═══ Record excerpts
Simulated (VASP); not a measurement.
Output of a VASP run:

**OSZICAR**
══════

Begin at the first line of the records above and restate each line word for word, stopping after the line with "Output of a".

● Your solution
Simulated (VASP); not a measurement.
Output of a VASP run:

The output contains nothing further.